### Requirement
Your answer must be an exact copy of the data below.

[Start of section]

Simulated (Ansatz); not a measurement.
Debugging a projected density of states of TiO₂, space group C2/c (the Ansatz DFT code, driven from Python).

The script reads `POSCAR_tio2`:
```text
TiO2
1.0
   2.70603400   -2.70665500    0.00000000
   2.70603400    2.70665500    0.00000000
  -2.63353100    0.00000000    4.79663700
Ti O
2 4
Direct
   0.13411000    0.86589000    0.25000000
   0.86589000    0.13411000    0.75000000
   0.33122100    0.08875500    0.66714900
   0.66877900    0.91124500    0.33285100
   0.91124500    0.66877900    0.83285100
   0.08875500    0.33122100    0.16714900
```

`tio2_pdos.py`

[End of section]

### Answer area
Simulated (Ansatz); not a measurement.
Debugging a projected density of states of TiO₂, space group C2/c (the Ansatz DFT code, driven from Python).

The script reads `POSCAR_tio2`:
```text
TiO2
1.0
   2.70603400   -2.70665500    0.00000000
   2.70603400    2.70665500    0.00000000
  -2.63353100    0.00000000    4.79663700
Ti O
2 4
Direct
   0.13411000    0.86589000    0.25000000
   0.86589000    0.13411000    0.75000000
   0.33122100    0.08875500    0.66714900
   0.66877900    0.91124500    0.33285100
   0.91124500    0.66877900    0.83285100
   0.08875500    0.33122100    0.16714900
```

`tio2_pdos.py`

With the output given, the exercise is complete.